— WORK ITEM —
Set down all of the data again, character for character.

▬▬▬▬▬▬▬▬▬▬

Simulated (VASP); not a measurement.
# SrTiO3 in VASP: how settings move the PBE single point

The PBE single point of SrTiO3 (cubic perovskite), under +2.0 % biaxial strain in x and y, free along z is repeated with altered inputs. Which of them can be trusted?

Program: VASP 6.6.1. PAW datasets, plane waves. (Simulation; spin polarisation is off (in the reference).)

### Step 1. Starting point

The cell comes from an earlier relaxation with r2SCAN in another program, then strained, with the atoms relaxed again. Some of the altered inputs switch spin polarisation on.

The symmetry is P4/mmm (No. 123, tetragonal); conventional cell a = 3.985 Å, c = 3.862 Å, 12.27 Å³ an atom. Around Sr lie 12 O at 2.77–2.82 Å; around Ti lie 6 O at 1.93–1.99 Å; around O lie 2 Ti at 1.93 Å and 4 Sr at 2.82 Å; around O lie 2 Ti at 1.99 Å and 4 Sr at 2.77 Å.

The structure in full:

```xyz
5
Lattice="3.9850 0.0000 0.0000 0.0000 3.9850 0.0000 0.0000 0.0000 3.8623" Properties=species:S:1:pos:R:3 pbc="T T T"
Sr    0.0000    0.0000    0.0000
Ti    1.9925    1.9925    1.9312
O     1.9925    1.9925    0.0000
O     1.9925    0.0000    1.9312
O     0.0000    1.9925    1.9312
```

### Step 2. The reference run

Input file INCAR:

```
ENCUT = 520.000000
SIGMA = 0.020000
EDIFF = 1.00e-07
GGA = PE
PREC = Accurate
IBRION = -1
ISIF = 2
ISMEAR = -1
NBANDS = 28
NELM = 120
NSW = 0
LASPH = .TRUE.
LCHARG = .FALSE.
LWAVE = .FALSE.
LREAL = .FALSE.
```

▬▬▬▬▬▬▬▬▬▬

— EXERCISE RESPONSE —
Simulated (VASP); not a measurement.
# SrTiO3 in VASP: how settings move the PBE single point

The PBE single point of SrTiO3 (cubic perovskite), under +2.0 % biaxial strain in x and y, free along z is repeated with altered inputs. Which of them can be trusted?

Program: VASP 6.6.1. PAW datasets, plane waves. (Simulation; spin polarisation is off (in the reference).)

### Step 1. Starting point

The cell comes from an earlier relaxation with r2SCAN in another program, then strained, with the atoms relaxed again. Some of the altered inputs switch spin polarisation on.

The symmetry is P4/mmm (No. 123, tetragonal); conventional cell a = 3.985 Å, c = 3.862 Å, 12.27 Å³ an atom. Around Sr lie 12 O at 2.77–2.82 Å; around Ti lie 6 O at 1.93–1.99 Å; around O lie 2 Ti at 1.93 Å and 4 Sr at 2.82 Å; around O lie 2 Ti at 1.99 Å and 4 Sr at 2.77 Å.

The structure in full:

```xyz
5
Lattice="3.9850 0.0000 0.0000 0.0000 3.9850 0.0000 0.0000 0.0000 3.8623" Properties=species:S:1:pos:R:3 pbc="T T T"
Sr    0.0000    0.0000    0.0000
Ti    1.9925    1.9925    1.9312
O     1.9925    1.9925    0.0000
O     1.9925    0.0000    1.9312
O     0.0000    1.9925    1.9312
```

### Step 2. The reference run

Input file INCAR:

```
ENCUT = 520.000000
SIGMA = 0.020000
EDIFF = 1.00e-07
GGA = PE
PREC = Accurate
IBRION = -1
ISIF = 2
ISMEAR = -1
NBANDS = 28
NELM = 120
NSW = 0
LASPH = .TRUE.
LCHARG = .FALSE.
LWAVE = .FALSE.
LREAL = .FALSE.
```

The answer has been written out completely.